* [EXTRACTED INFORMATION]
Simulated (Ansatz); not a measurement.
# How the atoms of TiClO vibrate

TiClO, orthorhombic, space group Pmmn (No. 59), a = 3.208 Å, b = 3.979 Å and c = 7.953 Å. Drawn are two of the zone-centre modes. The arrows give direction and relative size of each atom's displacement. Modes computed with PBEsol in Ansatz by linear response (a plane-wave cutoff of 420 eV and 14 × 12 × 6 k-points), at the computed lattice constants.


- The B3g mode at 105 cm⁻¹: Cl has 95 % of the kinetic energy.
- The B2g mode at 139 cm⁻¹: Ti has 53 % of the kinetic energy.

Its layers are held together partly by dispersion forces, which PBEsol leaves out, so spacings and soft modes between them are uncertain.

* [ASSIGNMENT]
Transcribe verbatim. Cover the lines from the first line of the entries above to the line containing "- The B2g mode", inclusive.

* [WRITTEN REPLY]
Simulated (Ansatz); not a measurement.
# How the atoms of TiClO vibrate

TiClO, orthorhombic, space group Pmmn (No. 59), a = 3.208 Å, b = 3.979 Å and c = 7.953 Å. Drawn are two of the zone-centre modes. The arrows give direction and relative size of each atom's displacement. Modes computed with PBEsol in Ansatz by linear response (a plane-wave cutoff of 420 eV and 14 × 12 × 6 k-points), at the computed lattice constants.


- The B3g mode at 105 cm⁻¹: Cl has 95 % of the kinetic energy.
- The B2g mode at 139 cm⁻¹: Ti has 53 % of the kinetic energy.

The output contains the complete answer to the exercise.